* **GIVEN ENTRIES**
^^^^^^^^

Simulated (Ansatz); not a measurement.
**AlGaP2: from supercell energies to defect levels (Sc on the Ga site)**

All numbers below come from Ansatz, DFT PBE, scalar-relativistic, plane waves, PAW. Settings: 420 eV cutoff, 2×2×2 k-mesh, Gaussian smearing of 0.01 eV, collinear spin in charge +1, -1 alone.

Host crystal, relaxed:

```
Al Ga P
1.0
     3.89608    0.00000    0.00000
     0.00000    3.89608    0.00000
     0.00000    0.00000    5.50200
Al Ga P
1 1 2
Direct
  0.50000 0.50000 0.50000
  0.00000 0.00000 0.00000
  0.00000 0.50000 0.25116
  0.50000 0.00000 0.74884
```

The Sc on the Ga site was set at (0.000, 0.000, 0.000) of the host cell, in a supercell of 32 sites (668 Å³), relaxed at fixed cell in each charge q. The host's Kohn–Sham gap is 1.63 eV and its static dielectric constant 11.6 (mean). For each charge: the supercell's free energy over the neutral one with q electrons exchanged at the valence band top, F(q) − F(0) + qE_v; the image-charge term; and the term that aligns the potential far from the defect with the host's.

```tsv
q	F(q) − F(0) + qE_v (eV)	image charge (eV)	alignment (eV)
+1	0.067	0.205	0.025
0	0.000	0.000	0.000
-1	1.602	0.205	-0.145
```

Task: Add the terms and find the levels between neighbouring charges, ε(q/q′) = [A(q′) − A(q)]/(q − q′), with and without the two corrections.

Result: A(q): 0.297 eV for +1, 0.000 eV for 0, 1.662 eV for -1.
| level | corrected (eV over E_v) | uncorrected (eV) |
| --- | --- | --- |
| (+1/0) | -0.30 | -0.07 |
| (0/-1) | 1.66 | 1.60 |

^^^^^^^^

Using the entries above, repeat only the lines from the one containing "Result: A(q): 0.297" through the one containing "-0.30 | -0.07 |", end lines included.

Result: A(q): 0.297 eV for +1, 0.000 eV for 0, 1.662 eV for -1.
| level | corrected (eV over E_v) | uncorrected (eV) |
| --- | --- | --- |
| (+1/0) | -0.30 | -0.07 |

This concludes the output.